= WORK ORDER =
Each line below must be transcribed with no word changed.

= GIVEN DATA =
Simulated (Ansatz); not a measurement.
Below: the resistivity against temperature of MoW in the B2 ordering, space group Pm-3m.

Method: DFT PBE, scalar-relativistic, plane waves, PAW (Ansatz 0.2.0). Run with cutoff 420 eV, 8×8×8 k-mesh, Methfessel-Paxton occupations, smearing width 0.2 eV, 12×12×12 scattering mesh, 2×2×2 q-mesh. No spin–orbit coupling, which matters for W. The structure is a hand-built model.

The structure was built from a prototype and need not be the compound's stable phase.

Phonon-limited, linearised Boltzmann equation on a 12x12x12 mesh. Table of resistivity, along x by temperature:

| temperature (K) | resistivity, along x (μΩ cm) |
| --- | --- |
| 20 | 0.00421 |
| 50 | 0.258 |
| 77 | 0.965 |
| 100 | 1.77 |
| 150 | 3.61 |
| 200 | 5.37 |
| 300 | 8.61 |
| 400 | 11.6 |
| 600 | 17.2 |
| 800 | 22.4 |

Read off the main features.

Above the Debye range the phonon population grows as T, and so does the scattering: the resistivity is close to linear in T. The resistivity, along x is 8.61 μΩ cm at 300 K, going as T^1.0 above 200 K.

= WRITTEN ANSWER =
Simulated (Ansatz); not a measurement.
Below: the resistivity against temperature of MoW in the B2 ordering, space group Pm-3m.

Method: DFT PBE, scalar-relativistic, plane waves, PAW (Ansatz 0.2.0). Run with cutoff 420 eV, 8×8×8 k-mesh, Methfessel-Paxton occupations, smearing width 0.2 eV, 12×12×12 scattering mesh, 2×2×2 q-mesh. No spin–orbit coupling, which matters for W. The structure is a hand-built model.

The structure was built from a prototype and need not be the compound's stable phase.

Phonon-limited, linearised Boltzmann equation on a 12x12x12 mesh. Table of resistivity, along x by temperature:

| temperature (K) | resistivity, along x (μΩ cm) |
| --- | --- |
| 20 | 0.00421 |
| 50 | 0.258 |
| 77 | 0.965 |
| 100 | 1.77 |
| 150 | 3.61 |
| 200 | 5.37 |
| 300 | 8.61 |
| 400 | 11.6 |
| 600 | 17.2 |
| 800 | 22.4 |

Read off the main features.

Above the Debye range the phonon population grows as T, and so does the scattering: the resistivity is close to linear in T. The resistivity, along x is 8.61 μΩ cm at 300 K, going as T^1.0 above 200 K.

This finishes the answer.